Copy the complete listing that follows, letter for letter.

##### EXTRACTED INFORMATION

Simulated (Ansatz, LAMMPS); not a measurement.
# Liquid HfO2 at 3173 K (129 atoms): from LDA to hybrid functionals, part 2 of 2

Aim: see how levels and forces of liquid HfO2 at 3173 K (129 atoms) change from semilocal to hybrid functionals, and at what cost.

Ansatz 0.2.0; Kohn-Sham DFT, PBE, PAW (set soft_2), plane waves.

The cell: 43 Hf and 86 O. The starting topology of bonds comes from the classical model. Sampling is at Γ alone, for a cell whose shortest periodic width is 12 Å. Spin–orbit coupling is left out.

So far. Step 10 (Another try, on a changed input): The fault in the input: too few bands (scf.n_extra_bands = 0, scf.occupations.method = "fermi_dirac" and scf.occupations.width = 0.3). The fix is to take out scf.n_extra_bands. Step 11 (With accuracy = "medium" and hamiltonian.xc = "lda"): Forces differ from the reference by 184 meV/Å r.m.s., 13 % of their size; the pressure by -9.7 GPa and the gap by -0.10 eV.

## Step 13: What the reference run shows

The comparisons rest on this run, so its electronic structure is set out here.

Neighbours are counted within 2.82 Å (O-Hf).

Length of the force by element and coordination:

##########

**EXERCISE OUTPUT:**
Simulated (Ansatz, LAMMPS); not a measurement.
# Liquid HfO2 at 3173 K (129 atoms): from LDA to hybrid functionals, part 2 of 2

Aim: see how levels and forces of liquid HfO2 at 3173 K (129 atoms) change from semilocal to hybrid functionals, and at what cost.

Ansatz 0.2.0; Kohn-Sham DFT, PBE, PAW (set soft_2), plane waves.

The cell: 43 Hf and 86 O. The starting topology of bonds comes from the classical model. Sampling is at Γ alone, for a cell whose shortest periodic width is 12 Å. Spin–orbit coupling is left out.

So far. Step 10 (Another try, on a changed input): The fault in the input: too few bands (scf.n_extra_bands = 0, scf.occupations.method = "fermi_dirac" and scf.occupations.width = 0.3). The fix is to take out scf.n_extra_bands. Step 11 (With accuracy = "medium" and hamiltonian.xc = "lda"): Forces differ from the reference by 184 meV/Å r.m.s., 13 % of their size; the pressure by -9.7 GPa and the gap by -0.10 eV.

## Step 13: What the reference run shows

The comparisons rest on this run, so its electronic structure is set out here.

Neighbours are counted within 2.82 Å (O-Hf).

Length of the force by element and coordination:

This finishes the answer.